**Data extracts:**
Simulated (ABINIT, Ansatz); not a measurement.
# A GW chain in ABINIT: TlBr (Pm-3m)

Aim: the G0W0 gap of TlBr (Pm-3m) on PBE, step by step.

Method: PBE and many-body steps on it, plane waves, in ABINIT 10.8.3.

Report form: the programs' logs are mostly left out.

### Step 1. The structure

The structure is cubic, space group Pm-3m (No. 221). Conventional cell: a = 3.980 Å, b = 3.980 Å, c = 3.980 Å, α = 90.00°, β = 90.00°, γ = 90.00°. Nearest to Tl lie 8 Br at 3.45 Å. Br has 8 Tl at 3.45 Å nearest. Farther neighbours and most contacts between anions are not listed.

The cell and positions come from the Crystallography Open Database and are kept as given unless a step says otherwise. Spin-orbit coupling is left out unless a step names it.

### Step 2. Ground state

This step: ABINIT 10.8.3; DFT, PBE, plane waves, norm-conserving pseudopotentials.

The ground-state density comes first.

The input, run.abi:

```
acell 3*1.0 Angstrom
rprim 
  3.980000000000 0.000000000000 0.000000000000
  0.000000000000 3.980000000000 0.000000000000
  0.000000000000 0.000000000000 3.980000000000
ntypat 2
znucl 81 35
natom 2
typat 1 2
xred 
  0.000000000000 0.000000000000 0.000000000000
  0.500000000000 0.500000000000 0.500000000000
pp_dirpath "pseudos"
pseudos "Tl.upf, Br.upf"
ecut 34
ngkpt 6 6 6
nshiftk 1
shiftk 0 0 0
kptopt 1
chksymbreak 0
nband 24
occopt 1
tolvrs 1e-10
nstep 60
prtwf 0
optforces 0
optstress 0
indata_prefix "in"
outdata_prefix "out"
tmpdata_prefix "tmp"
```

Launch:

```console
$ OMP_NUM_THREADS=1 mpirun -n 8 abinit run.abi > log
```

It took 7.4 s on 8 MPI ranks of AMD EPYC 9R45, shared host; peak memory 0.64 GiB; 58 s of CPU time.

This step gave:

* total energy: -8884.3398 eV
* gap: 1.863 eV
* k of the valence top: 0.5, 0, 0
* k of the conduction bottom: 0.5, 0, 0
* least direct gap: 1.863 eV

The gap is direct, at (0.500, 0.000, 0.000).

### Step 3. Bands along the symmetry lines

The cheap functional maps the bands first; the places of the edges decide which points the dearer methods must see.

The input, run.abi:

**Required action:** All lines in the listing above between the line with "# A GW chain in ABINIT: TlBr (Pm-3m)" and the line with "### Step 1. The structure", inclusive, should be set down exactly, and no line outside that range.

**Task solution:**
# A GW chain in ABINIT: TlBr (Pm-3m)

Aim: the G0W0 gap of TlBr (Pm-3m) on PBE, step by step.

Method: PBE and many-body steps on it, plane waves, in ABINIT 10.8.3.

Report form: the programs' logs are mostly left out.

### Step 1. The structure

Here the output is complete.